*** Information provided ***

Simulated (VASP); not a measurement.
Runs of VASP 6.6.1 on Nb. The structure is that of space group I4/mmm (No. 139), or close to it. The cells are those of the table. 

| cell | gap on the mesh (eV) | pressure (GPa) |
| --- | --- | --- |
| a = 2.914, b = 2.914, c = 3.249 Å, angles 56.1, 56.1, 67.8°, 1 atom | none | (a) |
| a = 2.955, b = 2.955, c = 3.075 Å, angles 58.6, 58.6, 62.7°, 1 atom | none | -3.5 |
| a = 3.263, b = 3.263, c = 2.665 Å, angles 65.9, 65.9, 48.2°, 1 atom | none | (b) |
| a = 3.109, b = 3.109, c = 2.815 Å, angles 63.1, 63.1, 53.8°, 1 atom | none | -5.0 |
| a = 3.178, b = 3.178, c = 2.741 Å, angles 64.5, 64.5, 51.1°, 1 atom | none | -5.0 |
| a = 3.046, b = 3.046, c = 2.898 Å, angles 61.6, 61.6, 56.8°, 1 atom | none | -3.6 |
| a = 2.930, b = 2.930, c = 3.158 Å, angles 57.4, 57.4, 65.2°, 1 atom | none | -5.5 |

***

Task item
A verbatim repeat of all the entries above is the required answer.

Answer section
Simulated (VASP); not a measurement.
Runs of VASP 6.6.1 on Nb. The structure is that of space group I4/mmm (No. 139), or close to it. The cells are those of the table. 

| cell | gap on the mesh (eV) | pressure (GPa) |
| --- | --- | --- |
| a = 2.914, b = 2.914, c = 3.249 Å, angles 56.1, 56.1, 67.8°, 1 atom | none | (a) |
| a = 2.955, b = 2.955, c = 3.075 Å, angles 58.6, 58.6, 62.7°, 1 atom | none | -3.5 |
| a = 3.263, b = 3.263, c = 2.665 Å, angles 65.9, 65.9, 48.2°, 1 atom | none | (b) |
| a = 3.109, b = 3.109, c = 2.815 Å, angles 63.1, 63.1, 53.8°, 1 atom | none | -5.0 |
| a = 3.178, b = 3.178, c = 2.741 Å, angles 64.5, 64.5, 51.1°, 1 atom | none | -5.0 |
| a = 3.046, b = 3.046, c = 2.898 Å, angles 61.6, 61.6, 56.8°, 1 atom | none | -3.6 |
| a = 2.930, b = 2.930, c = 3.158 Å, angles 57.4, 57.4, 65.2°, 1 atom | none | -5.5 |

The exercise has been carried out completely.